What is needed here is an exact repetition of the records below, beginning at the line that has "ReW (CsCl type), relaxed" and stopping after the line that has "Potentials: the earlier".

——

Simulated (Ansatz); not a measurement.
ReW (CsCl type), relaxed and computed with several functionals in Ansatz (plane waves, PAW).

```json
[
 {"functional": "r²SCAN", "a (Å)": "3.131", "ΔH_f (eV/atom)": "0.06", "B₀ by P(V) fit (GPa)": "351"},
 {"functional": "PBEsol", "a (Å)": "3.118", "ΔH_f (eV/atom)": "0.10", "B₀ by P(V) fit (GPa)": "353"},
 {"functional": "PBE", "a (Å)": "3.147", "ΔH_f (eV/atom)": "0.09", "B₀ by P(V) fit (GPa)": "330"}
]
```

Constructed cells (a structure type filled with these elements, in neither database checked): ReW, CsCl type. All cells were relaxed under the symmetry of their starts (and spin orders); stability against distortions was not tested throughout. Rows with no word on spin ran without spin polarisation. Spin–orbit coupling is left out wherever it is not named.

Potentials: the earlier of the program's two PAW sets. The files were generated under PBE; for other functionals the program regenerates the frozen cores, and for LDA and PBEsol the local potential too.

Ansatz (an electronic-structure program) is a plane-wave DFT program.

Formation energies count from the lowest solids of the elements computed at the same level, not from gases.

——

▶ **Reply**:
ReW (CsCl type), relaxed and computed with several functionals in Ansatz (plane waves, PAW).

```json
[
 {"functional": "r²SCAN", "a (Å)": "3.131", "ΔH_f (eV/atom)": "0.06", "B₀ by P(V) fit (GPa)": "351"},
 {"functional": "PBEsol", "a (Å)": "3.118", "ΔH_f (eV/atom)": "0.10", "B₀ by P(V) fit (GPa)": "353"},
 {"functional": "PBE", "a (Å)": "3.147", "ΔH_f (eV/atom)": "0.09", "B₀ by P(V) fit (GPa)": "330"}
]
```

Constructed cells (a structure type filled with these elements, in neither database checked): ReW, CsCl type. All cells were relaxed under the symmetry of their starts (and spin orders); stability against distortions was not tested throughout. Rows with no word on spin ran without spin polarisation. Spin–orbit coupling is left out wherever it is not named.

Potentials: the earlier of the program's two PAW sets. The files were generated under PBE; for other functionals the program regenerates the frozen cores, and for LDA and PBEsol the local potential too.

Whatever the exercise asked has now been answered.